Required action –
Set down exactly the first line of the entries and every line after it, through the line with "0.2 GPa and 0.50 eV/Å.".

Material shown –
****

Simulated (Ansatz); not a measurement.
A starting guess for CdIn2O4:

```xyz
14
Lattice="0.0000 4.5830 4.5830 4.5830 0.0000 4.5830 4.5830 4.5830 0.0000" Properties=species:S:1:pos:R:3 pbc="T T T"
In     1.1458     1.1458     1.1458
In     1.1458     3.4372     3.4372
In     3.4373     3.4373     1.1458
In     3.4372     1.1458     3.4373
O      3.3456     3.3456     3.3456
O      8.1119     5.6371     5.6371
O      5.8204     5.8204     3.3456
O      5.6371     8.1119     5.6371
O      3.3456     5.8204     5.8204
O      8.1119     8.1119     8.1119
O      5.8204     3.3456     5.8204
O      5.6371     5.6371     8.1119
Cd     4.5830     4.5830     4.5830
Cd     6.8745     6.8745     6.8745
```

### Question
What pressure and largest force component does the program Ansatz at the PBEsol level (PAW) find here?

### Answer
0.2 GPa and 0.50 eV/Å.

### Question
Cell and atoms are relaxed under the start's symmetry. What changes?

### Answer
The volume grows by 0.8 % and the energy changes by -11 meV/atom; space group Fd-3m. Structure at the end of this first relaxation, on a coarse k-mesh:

****

Exercise response –
Simulated (Ansatz); not a measurement.
A starting guess for CdIn2O4:

```xyz
14
Lattice="0.0000 4.5830 4.5830 4.5830 0.0000 4.5830 4.5830 4.5830 0.0000" Properties=species:S:1:pos:R:3 pbc="T T T"
In     1.1458     1.1458     1.1458
In     1.1458     3.4372     3.4372
In     3.4373     3.4373     1.1458
In     3.4372     1.1458     3.4373
O      3.3456     3.3456     3.3456
O      8.1119     5.6371     5.6371
O      5.8204     5.8204     3.3456
O      5.6371     8.1119     5.6371
O      3.3456     5.8204     5.8204
O      8.1119     8.1119     8.1119
O      5.8204     3.3456     5.8204
O      5.6371     5.6371     8.1119
Cd     4.5830     4.5830     4.5830
Cd     6.8745     6.8745     6.8745
```

### Question
What pressure and largest force component does the program Ansatz at the PBEsol level (PAW) find here?

### Answer
0.2 GPa and 0.50 eV/Å.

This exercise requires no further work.